- - -
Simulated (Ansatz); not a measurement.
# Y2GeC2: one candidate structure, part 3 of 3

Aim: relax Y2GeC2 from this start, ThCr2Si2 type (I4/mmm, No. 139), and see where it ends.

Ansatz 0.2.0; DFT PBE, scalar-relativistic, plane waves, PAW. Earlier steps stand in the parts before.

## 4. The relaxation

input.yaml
- - -

**Work order:** What is needed is every line from the beginning of the data up to and including the line with "## 4. The relaxation", given again word for word.

**Exercise result:**
Simulated (Ansatz); not a measurement.
# Y2GeC2: one candidate structure, part 3 of 3

Aim: relax Y2GeC2 from this start, ThCr2Si2 type (I4/mmm, No. 139), and see where it ends.

Ansatz 0.2.0; DFT PBE, scalar-relativistic, plane waves, PAW. Earlier steps stand in the parts before.

## 4. The relaxation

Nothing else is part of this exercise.